**RECORDS SHOWN**
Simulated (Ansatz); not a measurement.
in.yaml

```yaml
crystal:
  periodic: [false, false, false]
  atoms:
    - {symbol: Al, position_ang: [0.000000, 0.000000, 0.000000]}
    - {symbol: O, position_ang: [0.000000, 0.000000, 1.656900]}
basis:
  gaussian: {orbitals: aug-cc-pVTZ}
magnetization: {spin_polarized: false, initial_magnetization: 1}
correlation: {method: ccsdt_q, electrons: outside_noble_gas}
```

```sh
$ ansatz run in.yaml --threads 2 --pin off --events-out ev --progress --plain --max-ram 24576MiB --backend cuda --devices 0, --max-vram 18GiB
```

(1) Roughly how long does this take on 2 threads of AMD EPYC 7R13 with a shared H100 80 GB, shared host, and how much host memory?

**ASSIGNED TASK**
Restate each of the entries above verbatim.

**WRITTEN REPLY**
Simulated (Ansatz); not a measurement.
in.yaml

```yaml
crystal:
  periodic: [false, false, false]
  atoms:
    - {symbol: Al, position_ang: [0.000000, 0.000000, 0.000000]}
    - {symbol: O, position_ang: [0.000000, 0.000000, 1.656900]}
basis:
  gaussian: {orbitals: aug-cc-pVTZ}
magnetization: {spin_polarized: false, initial_magnetization: 1}
correlation: {method: ccsdt_q, electrons: outside_noble_gas}
```

```sh
$ ansatz run in.yaml --threads 2 --pin off --events-out ev --progress --plain --max-ram 24576MiB --backend cuda --devices 0, --max-vram 18GiB
```

(1) Roughly how long does this take on 2 threads of AMD EPYC 7R13 with a shared H100 80 GB, shared host, and how much host memory?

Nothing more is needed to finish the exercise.